▶ **REQUIRED ACTION**: The whole listing is to be repeated exactly. Add nothing.

################
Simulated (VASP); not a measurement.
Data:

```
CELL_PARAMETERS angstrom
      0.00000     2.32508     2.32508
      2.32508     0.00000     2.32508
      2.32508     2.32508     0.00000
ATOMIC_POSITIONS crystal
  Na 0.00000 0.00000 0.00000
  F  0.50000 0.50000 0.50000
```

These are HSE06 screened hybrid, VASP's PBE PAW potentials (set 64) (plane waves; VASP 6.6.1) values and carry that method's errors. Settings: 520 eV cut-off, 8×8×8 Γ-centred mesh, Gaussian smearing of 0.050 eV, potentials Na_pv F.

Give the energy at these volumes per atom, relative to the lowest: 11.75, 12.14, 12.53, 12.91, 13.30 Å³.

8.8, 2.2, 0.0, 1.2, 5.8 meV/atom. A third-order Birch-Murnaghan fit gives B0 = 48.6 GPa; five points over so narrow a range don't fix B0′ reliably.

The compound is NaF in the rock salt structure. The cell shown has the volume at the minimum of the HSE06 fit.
################

▶ **WRITTEN RESPONSE**:
Simulated (VASP); not a measurement.
Data:

```
CELL_PARAMETERS angstrom
      0.00000     2.32508     2.32508
      2.32508     0.00000     2.32508
      2.32508     2.32508     0.00000
ATOMIC_POSITIONS crystal
  Na 0.00000 0.00000 0.00000
  F  0.50000 0.50000 0.50000
```

These are HSE06 screened hybrid, VASP's PBE PAW potentials (set 64) (plane waves; VASP 6.6.1) values and carry that method's errors. Settings: 520 eV cut-off, 8×8×8 Γ-centred mesh, Gaussian smearing of 0.050 eV, potentials Na_pv F.

Give the energy at these volumes per atom, relative to the lowest: 11.75, 12.14, 12.53, 12.91, 13.30 Å³.

8.8, 2.2, 0.0, 1.2, 5.8 meV/atom. A third-order Birch-Murnaghan fit gives B0 = 48.6 GPa; five points over so narrow a range don't fix B0′ reliably.

The compound is NaF in the rock salt structure. The cell shown has the volume at the minimum of the HSE06 fit.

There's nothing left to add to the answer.